## LISTED RECORDS
● ● ● ●

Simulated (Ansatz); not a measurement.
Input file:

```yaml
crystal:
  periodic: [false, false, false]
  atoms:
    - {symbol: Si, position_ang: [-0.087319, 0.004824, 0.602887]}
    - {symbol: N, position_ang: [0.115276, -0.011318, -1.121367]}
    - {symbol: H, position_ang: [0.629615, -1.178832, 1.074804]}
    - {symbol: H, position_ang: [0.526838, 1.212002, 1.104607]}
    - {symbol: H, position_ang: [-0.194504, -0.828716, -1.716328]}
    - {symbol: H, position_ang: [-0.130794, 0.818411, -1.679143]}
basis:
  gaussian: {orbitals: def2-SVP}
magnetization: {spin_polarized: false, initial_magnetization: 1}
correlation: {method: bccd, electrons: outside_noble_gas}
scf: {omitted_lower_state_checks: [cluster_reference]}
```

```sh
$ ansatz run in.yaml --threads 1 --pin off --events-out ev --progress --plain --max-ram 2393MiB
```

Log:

● ● ● ●

## ACTIVITY
Recite the full listing above exactly.

## TASK RESULT
Simulated (Ansatz); not a measurement.
Input file:

```yaml
crystal:
  periodic: [false, false, false]
  atoms:
    - {symbol: Si, position_ang: [-0.087319, 0.004824, 0.602887]}
    - {symbol: N, position_ang: [0.115276, -0.011318, -1.121367]}
    - {symbol: H, position_ang: [0.629615, -1.178832, 1.074804]}
    - {symbol: H, position_ang: [0.526838, 1.212002, 1.104607]}
    - {symbol: H, position_ang: [-0.194504, -0.828716, -1.716328]}
    - {symbol: H, position_ang: [-0.130794, 0.818411, -1.679143]}
basis:
  gaussian: {orbitals: def2-SVP}
magnetization: {spin_polarized: false, initial_magnetization: 1}
correlation: {method: bccd, electrons: outside_noble_gas}
scf: {omitted_lower_state_checks: [cluster_reference]}
```

```sh
$ ansatz run in.yaml --threads 1 --pin off --events-out ev --progress --plain --max-ram 2393MiB
```

Log:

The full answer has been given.